▸ **ASSIGNED TASK**: Transcribe the data below verbatim from the line with "# Two plane-wave programs on Au3Br2" to the line with "600 | 420 |". Include both of those lines.

▸ **RECORD EXTRACTS**:
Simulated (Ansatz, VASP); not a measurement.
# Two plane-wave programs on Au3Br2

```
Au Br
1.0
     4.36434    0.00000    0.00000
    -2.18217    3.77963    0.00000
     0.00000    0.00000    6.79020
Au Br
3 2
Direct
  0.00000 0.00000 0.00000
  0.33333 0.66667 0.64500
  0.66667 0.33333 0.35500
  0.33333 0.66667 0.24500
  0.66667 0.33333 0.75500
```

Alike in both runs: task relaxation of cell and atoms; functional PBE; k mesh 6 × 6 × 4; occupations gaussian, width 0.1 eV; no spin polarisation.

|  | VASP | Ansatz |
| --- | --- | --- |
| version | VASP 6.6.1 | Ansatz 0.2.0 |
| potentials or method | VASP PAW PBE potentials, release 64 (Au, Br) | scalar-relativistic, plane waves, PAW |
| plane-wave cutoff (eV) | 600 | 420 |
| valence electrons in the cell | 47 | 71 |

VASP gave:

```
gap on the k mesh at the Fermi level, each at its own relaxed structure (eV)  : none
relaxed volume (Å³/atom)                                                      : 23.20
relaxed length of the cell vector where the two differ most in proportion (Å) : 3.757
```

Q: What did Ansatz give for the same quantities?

▸ **EXERCISE OUTPUT**:
# Two plane-wave programs on Au3Br2

```
Au Br
1.0
     4.36434    0.00000    0.00000
    -2.18217    3.77963    0.00000
     0.00000    0.00000    6.79020
Au Br
3 2
Direct
  0.00000 0.00000 0.00000
  0.33333 0.66667 0.64500
  0.66667 0.33333 0.35500
  0.33333 0.66667 0.24500
  0.66667 0.33333 0.75500
```

Alike in both runs: task relaxation of cell and atoms; functional PBE; k mesh 6 × 6 × 4; occupations gaussian, width 0.1 eV; no spin polarisation.

|  | VASP | Ansatz |
| --- | --- | --- |
| version | VASP 6.6.1 | Ansatz 0.2.0 |
| potentials or method | VASP PAW PBE potentials, release 64 (Au, Br) | scalar-relativistic, plane waves, PAW |
| plane-wave cutoff (eV) | 600 | 420 |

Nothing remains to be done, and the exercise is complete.